- Work instruction: Repeat the data exactly, with every line included.

Top of Supplied records

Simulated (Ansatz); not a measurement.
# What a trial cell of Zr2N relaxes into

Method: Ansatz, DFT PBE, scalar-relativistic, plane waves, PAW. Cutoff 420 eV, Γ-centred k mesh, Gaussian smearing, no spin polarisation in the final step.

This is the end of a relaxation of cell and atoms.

Bottom of Supplied records

- Response area:
Simulated (Ansatz); not a measurement.
# What a trial cell of Zr2N relaxes into

Method: Ansatz, DFT PBE, scalar-relativistic, plane waves, PAW. Cutoff 420 eV, Γ-centred k mesh, Gaussian smearing, no spin polarisation in the final step.

This is the end of a relaxation of cell and atoms.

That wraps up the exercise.